Please retype the listing below exactly, from its opening line through the line where "(2) Estimate the band gap on the k mesh." appears.

◆ **Data extracts**
^^^^^^^^

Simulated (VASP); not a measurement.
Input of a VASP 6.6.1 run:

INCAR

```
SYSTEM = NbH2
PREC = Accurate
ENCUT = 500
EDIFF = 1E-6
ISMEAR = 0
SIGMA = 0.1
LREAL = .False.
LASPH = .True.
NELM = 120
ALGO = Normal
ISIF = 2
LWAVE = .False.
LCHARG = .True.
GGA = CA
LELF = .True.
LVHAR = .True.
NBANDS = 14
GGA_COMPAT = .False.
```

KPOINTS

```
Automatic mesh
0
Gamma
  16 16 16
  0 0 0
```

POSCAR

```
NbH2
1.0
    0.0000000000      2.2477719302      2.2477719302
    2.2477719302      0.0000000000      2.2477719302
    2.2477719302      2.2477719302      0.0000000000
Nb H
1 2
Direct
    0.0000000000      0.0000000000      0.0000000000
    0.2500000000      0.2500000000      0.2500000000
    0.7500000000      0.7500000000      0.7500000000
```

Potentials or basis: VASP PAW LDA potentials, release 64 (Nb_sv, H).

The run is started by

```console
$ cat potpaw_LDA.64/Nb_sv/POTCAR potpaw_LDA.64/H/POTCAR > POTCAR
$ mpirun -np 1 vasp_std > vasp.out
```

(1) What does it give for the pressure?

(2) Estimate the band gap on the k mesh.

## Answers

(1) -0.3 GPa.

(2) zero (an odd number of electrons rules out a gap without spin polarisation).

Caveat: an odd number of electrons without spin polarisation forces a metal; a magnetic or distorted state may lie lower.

^^^^^^^^

◆ **Answer box**
Simulated (VASP); not a measurement.
Input of a VASP 6.6.1 run:

INCAR

```
SYSTEM = NbH2
PREC = Accurate
ENCUT = 500
EDIFF = 1E-6
ISMEAR = 0
SIGMA = 0.1
LREAL = .False.
LASPH = .True.
NELM = 120
ALGO = Normal
ISIF = 2
LWAVE = .False.
LCHARG = .True.
GGA = CA
LELF = .True.
LVHAR = .True.
NBANDS = 14
GGA_COMPAT = .False.
```

KPOINTS

```
Automatic mesh
0
Gamma
  16 16 16
  0 0 0
```

POSCAR

```
NbH2
1.0
    0.0000000000      2.2477719302      2.2477719302
    2.2477719302      0.0000000000      2.2477719302
    2.2477719302      2.2477719302      0.0000000000
Nb H
1 2
Direct
    0.0000000000      0.0000000000      0.0000000000
    0.2500000000      0.2500000000      0.2500000000
    0.7500000000      0.7500000000      0.7500000000
```

Potentials or basis: VASP PAW LDA potentials, release 64 (Nb_sv, H).

The run is started by

```console
$ cat potpaw_LDA.64/Nb_sv/POTCAR potpaw_LDA.64/H/POTCAR > POTCAR
$ mpirun -np 1 vasp_std > vasp.out
```

(1) What does it give for the pressure?

(2) Estimate the band gap on the k mesh.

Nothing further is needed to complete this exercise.